▸ **Data under study**
=-=-=-=-=

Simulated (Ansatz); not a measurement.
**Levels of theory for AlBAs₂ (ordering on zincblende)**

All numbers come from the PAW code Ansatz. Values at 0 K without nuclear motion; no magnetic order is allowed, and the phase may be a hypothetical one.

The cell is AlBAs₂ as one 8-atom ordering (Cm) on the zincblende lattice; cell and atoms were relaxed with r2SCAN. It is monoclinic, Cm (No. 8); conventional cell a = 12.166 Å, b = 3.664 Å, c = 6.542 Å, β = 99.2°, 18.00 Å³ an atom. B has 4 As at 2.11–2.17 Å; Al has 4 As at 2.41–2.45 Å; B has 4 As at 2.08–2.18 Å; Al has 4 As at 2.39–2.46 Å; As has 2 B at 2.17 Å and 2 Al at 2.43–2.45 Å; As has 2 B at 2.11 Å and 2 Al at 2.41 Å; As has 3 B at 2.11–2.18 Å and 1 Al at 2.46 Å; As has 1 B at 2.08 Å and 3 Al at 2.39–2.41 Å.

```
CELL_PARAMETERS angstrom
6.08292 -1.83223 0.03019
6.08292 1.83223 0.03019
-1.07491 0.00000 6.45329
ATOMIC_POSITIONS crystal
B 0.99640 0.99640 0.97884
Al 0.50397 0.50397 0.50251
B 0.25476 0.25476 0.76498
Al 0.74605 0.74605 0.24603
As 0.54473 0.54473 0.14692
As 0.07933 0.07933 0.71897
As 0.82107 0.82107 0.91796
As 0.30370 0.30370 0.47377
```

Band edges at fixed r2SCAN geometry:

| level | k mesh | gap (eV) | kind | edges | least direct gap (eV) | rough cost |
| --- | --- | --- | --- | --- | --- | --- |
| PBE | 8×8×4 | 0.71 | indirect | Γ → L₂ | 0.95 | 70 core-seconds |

=-=-=-=-=

▸ **Work task**
Among the records above, a stretch begins at the line containing "(ordering on zincblende)**" and ends at the line containing "Band edges at". Restate that stretch word for word, and nothing else.

▸ **Result**
**Levels of theory for AlBAs₂ (ordering on zincblende)**

All numbers come from the PAW code Ansatz. Values at 0 K without nuclear motion; no magnetic order is allowed, and the phase may be a hypothetical one.

The cell is AlBAs₂ as one 8-atom ordering (Cm) on the zincblende lattice; cell and atoms were relaxed with r2SCAN. It is monoclinic, Cm (No. 8); conventional cell a = 12.166 Å, b = 3.664 Å, c = 6.542 Å, β = 99.2°, 18.00 Å³ an atom. B has 4 As at 2.11–2.17 Å; Al has 4 As at 2.41–2.45 Å; B has 4 As at 2.08–2.18 Å; Al has 4 As at 2.39–2.46 Å; As has 2 B at 2.17 Å and 2 Al at 2.43–2.45 Å; As has 2 B at 2.11 Å and 2 Al at 2.41 Å; As has 3 B at 2.11–2.18 Å and 1 Al at 2.46 Å; As has 1 B at 2.08 Å and 3 Al at 2.39–2.41 Å.

```
CELL_PARAMETERS angstrom
6.08292 -1.83223 0.03019
6.08292 1.83223 0.03019
-1.07491 0.00000 6.45329
ATOMIC_POSITIONS crystal
B 0.99640 0.99640 0.97884
Al 0.50397 0.50397 0.50251
B 0.25476 0.25476 0.76498
Al 0.74605 0.74605 0.24603
As 0.54473 0.54473 0.14692
As 0.07933 0.07933 0.71897
As 0.82107 0.82107 0.91796
As 0.30370 0.30370 0.47377
```

Band edges at fixed r2SCAN geometry:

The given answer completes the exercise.